★ ★ ★

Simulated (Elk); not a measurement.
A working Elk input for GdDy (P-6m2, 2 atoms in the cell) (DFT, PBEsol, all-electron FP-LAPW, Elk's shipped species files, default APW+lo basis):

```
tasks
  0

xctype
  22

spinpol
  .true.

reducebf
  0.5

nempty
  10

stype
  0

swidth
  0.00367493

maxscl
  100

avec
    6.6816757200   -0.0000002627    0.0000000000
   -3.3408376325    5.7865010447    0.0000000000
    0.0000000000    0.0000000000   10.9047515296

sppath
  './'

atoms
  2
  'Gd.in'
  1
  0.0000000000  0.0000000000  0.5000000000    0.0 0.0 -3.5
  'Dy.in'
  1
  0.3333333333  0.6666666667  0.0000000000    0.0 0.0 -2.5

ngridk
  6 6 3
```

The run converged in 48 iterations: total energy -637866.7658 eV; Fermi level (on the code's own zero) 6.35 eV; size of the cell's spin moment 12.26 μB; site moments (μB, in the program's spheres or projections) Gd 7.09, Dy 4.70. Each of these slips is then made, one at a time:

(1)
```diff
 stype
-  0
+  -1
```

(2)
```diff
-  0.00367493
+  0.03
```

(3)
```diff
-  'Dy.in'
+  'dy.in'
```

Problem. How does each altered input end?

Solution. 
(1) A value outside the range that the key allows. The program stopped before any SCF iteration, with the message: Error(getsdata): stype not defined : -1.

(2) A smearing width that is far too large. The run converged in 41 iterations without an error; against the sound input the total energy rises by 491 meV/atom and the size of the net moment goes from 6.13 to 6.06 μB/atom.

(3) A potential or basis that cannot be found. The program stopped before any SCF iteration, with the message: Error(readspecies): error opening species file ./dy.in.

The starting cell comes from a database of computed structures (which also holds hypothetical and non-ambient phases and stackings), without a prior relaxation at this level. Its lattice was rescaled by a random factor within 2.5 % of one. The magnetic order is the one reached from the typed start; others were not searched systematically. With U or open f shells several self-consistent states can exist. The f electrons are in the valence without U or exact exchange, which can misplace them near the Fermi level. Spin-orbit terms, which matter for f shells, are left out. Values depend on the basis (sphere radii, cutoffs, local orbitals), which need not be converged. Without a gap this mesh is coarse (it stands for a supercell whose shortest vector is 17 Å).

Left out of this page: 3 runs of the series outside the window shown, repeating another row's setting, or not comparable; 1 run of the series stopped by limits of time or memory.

★ ★ ★

*Requirement*
Using only the listing above, restate exactly the lines from the line containing "Problem. How does each altered input end?" through the line containing "(1) A value", both included.

*Written answer*
Problem. How does each altered input end?

Solution. 
(1) A value outside the range that the key allows. The program stopped before any SCF iteration, with the message: Error(getsdata): stype not defined : -1.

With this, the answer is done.